*** RAW DATA Section Begins ***

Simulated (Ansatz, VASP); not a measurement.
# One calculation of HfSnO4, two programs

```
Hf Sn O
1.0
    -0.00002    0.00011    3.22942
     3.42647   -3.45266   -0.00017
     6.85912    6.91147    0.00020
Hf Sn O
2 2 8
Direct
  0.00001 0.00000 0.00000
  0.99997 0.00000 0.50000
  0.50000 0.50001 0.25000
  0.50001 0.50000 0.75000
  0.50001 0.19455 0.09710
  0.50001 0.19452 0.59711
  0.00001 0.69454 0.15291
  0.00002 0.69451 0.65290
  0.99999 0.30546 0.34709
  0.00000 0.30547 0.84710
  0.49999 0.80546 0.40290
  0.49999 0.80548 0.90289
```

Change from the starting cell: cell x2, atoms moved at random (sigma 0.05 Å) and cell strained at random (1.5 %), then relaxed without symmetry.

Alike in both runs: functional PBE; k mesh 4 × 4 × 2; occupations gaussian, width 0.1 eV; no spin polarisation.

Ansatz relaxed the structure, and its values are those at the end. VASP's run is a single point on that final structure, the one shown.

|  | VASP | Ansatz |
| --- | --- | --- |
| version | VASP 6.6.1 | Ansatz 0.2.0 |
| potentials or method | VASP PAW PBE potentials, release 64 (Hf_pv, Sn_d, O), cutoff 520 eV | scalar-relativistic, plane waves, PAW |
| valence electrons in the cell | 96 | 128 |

*** RAW DATA Section Ends ***

### TASK ITEM
Nothing is to be left out: set down all the records again exactly.

### TASK RESPONSE
Simulated (Ansatz, VASP); not a measurement.
# One calculation of HfSnO4, two programs

```
Hf Sn O
1.0
    -0.00002    0.00011    3.22942
     3.42647   -3.45266   -0.00017
     6.85912    6.91147    0.00020
Hf Sn O
2 2 8
Direct
  0.00001 0.00000 0.00000
  0.99997 0.00000 0.50000
  0.50000 0.50001 0.25000
  0.50001 0.50000 0.75000
  0.50001 0.19455 0.09710
  0.50001 0.19452 0.59711
  0.00001 0.69454 0.15291
  0.00002 0.69451 0.65290
  0.99999 0.30546 0.34709
  0.00000 0.30547 0.84710
  0.49999 0.80546 0.40290
  0.49999 0.80548 0.90289
```

Change from the starting cell: cell x2, atoms moved at random (sigma 0.05 Å) and cell strained at random (1.5 %), then relaxed without symmetry.

Alike in both runs: functional PBE; k mesh 4 × 4 × 2; occupations gaussian, width 0.1 eV; no spin polarisation.

Ansatz relaxed the structure, and its values are those at the end. VASP's run is a single point on that final structure, the one shown.

|  | VASP | Ansatz |
| --- | --- | --- |
| version | VASP 6.6.1 | Ansatz 0.2.0 |
| potentials or method | VASP PAW PBE potentials, release 64 (Hf_pv, Sn_d, O), cutoff 520 eV | scalar-relativistic, plane waves, PAW |
| valence electrons in the cell | 96 | 128 |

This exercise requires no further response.